Start of Extracted records

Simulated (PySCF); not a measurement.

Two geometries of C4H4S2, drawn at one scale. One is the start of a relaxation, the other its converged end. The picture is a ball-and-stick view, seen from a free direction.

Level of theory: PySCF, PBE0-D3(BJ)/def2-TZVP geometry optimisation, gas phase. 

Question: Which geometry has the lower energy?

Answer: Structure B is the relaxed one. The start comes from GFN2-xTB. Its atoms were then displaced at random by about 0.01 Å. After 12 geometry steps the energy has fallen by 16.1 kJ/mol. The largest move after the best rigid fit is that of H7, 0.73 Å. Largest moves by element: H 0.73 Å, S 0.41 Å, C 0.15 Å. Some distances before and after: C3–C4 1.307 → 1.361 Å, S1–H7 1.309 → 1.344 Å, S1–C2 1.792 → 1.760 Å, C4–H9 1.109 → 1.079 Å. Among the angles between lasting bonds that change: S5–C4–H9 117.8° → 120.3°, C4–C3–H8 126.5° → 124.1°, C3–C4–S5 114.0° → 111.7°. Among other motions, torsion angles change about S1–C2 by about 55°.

End of Extracted records

Write down, word for word, the lines above from the one containing "Level of theory: PySCF, PBE0-D3(BJ)/def2-TZVP" through the one containing "Question: Which geometry", both ends included.

Level of theory: PySCF, PBE0-D3(BJ)/def2-TZVP geometry optimisation, gas phase. 

Question: Which geometry has the lower energy?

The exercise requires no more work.